*Work item*
Nothing in the data may be altered; the answer is a verbatim copy of it.

======== Information

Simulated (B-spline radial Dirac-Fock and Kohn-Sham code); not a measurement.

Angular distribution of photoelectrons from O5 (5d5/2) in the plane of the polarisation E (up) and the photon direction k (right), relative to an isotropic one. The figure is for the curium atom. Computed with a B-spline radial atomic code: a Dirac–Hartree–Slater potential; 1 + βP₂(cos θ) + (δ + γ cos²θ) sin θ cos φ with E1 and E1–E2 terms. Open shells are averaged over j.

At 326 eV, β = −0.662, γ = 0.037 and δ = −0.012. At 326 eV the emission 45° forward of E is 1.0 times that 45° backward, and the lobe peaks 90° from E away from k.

================

*Your response*
Simulated (B-spline radial Dirac-Fock and Kohn-Sham code); not a measurement.

Angular distribution of photoelectrons from O5 (5d5/2) in the plane of the polarisation E (up) and the photon direction k (right), relative to an isotropic one. The figure is for the curium atom. Computed with a B-spline radial atomic code: a Dirac–Hartree–Slater potential; 1 + βP₂(cos θ) + (δ + γ cos²θ) sin θ cos φ with E1 and E1–E2 terms. Open shells are averaged over j.

At 326 eV, β = −0.662, γ = 0.037 and δ = −0.012. At 326 eV the emission 45° forward of E is 1.0 times that 45° backward, and the lobe peaks 90° from E away from k.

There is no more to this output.